### Required action
Write out exactly the lines below that run from the one containing "less VASP |" through the one containing "0.00 | 0.000 |", both included, with no other lines.

--- Supplied records Enclosed Below ---

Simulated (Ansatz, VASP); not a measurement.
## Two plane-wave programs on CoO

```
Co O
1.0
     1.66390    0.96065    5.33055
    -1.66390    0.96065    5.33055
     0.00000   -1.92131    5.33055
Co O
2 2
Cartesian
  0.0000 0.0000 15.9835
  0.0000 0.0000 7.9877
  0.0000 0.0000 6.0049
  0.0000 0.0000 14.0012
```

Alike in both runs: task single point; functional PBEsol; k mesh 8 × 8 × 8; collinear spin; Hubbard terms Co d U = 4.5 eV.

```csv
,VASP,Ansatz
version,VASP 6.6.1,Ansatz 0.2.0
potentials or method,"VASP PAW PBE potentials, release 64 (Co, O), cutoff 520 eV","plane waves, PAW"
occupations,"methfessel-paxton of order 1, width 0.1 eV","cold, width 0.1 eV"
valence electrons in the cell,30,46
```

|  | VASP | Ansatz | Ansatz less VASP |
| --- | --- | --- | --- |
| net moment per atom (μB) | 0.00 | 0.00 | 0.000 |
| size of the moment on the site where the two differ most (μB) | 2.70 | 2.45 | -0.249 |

--- End of Enclosed Supplied records ---

### Your response
|  | VASP | Ansatz | Ansatz less VASP |
| --- | --- | --- | --- |
| net moment per atom (μB) | 0.00 | 0.00 | 0.000 |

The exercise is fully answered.